§ **Requirement**
Please copy out the records that follow, word for word.

§ **Data records**
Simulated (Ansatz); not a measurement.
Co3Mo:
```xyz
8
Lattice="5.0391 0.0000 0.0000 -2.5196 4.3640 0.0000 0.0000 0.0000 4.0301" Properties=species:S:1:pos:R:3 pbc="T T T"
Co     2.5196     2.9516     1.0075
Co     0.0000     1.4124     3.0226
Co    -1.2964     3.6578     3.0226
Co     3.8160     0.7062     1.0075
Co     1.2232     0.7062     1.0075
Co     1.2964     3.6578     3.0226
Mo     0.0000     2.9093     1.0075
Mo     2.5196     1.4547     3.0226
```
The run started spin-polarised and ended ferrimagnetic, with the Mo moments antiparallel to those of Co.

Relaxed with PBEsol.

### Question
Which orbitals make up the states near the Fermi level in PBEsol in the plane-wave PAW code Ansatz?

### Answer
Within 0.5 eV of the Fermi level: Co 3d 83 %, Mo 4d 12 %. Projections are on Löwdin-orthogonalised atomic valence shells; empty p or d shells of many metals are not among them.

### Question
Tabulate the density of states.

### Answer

§ **Answer box**
Simulated (Ansatz); not a measurement.
Co3Mo:
```xyz
8
Lattice="5.0391 0.0000 0.0000 -2.5196 4.3640 0.0000 0.0000 0.0000 4.0301" Properties=species:S:1:pos:R:3 pbc="T T T"
Co     2.5196     2.9516     1.0075
Co     0.0000     1.4124     3.0226
Co    -1.2964     3.6578     3.0226
Co     3.8160     0.7062     1.0075
Co     1.2232     0.7062     1.0075
Co     1.2964     3.6578     3.0226
Mo     0.0000     2.9093     1.0075
Mo     2.5196     1.4547     3.0226
```
The run started spin-polarised and ended ferrimagnetic, with the Mo moments antiparallel to those of Co.

Relaxed with PBEsol.

### Question
Which orbitals make up the states near the Fermi level in PBEsol in the plane-wave PAW code Ansatz?

### Answer
Within 0.5 eV of the Fermi level: Co 3d 83 %, Mo 4d 12 %. Projections are on Löwdin-orthogonalised atomic valence shells; empty p or d shells of many metals are not among them.

### Question
Tabulate the density of states.

### Answer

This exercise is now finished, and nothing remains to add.